▶ **REQUIRED ACTION**:
Only the lines from the first line of the material below to the line containing "The starting cell", inclusive, should be copied, each exactly as written.

▶ **SUPPLIED RECORDS**:
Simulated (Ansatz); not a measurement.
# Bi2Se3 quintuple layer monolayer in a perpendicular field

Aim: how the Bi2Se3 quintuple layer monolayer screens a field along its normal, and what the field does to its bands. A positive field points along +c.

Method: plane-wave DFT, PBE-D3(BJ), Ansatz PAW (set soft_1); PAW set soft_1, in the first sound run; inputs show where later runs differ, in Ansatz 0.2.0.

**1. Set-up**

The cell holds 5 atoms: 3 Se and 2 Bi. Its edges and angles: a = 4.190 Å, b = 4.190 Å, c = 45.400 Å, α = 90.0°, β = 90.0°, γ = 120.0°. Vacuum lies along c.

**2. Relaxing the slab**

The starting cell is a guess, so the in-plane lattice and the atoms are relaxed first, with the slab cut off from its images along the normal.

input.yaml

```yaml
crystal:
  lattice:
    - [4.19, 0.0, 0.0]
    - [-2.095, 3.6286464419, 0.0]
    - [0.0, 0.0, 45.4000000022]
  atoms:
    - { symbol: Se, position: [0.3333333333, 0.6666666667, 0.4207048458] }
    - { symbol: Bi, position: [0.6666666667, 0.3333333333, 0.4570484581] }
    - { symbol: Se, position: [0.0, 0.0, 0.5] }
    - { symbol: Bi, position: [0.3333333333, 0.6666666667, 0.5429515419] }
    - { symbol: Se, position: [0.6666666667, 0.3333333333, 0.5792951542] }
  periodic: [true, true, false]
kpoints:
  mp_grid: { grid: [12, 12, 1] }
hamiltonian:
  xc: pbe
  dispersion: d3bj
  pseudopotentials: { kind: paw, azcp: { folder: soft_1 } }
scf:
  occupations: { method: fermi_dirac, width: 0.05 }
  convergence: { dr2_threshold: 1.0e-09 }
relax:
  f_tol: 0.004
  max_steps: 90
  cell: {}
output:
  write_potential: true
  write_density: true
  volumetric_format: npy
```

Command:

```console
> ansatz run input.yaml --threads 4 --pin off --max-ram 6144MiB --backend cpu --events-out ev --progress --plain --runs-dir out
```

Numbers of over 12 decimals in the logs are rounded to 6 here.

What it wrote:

▶ **WRITTEN SOLUTION**:
Simulated (Ansatz); not a measurement.
# Bi2Se3 quintuple layer monolayer in a perpendicular field

Aim: how the Bi2Se3 quintuple layer monolayer screens a field along its normal, and what the field does to its bands. A positive field points along +c.

Method: plane-wave DFT, PBE-D3(BJ), Ansatz PAW (set soft_1); PAW set soft_1, in the first sound run; inputs show where later runs differ, in Ansatz 0.2.0.

**1. Set-up**

The cell holds 5 atoms: 3 Se and 2 Bi. Its edges and angles: a = 4.190 Å, b = 4.190 Å, c = 45.400 Å, α = 90.0°, β = 90.0°, γ = 120.0°. Vacuum lies along c.

**2. Relaxing the slab**

The starting cell is a guess, so the in-plane lattice and the atoms are relaxed first, with the slab cut off from its images along the normal.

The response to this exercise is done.